Study material section start

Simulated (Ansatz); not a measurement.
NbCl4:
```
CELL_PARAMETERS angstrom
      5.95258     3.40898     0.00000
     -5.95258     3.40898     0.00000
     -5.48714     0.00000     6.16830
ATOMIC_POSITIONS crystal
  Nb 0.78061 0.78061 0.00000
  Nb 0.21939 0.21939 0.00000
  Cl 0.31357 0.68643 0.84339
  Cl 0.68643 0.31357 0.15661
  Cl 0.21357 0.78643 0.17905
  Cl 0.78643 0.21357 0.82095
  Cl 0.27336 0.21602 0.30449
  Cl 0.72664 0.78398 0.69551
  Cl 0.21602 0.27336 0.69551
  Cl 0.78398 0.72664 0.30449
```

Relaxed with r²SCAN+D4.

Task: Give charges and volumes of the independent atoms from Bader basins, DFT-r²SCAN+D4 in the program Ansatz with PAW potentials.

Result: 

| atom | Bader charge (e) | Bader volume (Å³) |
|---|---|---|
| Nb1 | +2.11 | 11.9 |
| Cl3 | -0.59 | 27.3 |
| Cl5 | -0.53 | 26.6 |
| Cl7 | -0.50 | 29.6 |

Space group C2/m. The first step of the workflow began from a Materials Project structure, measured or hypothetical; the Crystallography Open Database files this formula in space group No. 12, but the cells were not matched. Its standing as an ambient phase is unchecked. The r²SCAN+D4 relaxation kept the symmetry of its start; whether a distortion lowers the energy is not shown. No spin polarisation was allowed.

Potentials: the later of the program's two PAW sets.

Study material section end

*Work instruction*: Reproduce exactly, please, only the lines from the start of the data above to the line that contains "Relaxed with r²SCAN+D4.", with both ends kept.

*Written reply*:
Simulated (Ansatz); not a measurement.
NbCl4:
```
CELL_PARAMETERS angstrom
      5.95258     3.40898     0.00000
     -5.95258     3.40898     0.00000
     -5.48714     0.00000     6.16830
ATOMIC_POSITIONS crystal
  Nb 0.78061 0.78061 0.00000
  Nb 0.21939 0.21939 0.00000
  Cl 0.31357 0.68643 0.84339
  Cl 0.68643 0.31357 0.15661
  Cl 0.21357 0.78643 0.17905
  Cl 0.78643 0.21357 0.82095
  Cl 0.27336 0.21602 0.30449
  Cl 0.72664 0.78398 0.69551
  Cl 0.21602 0.27336 0.69551
  Cl 0.78398 0.72664 0.30449
```

Relaxed with r²SCAN+D4.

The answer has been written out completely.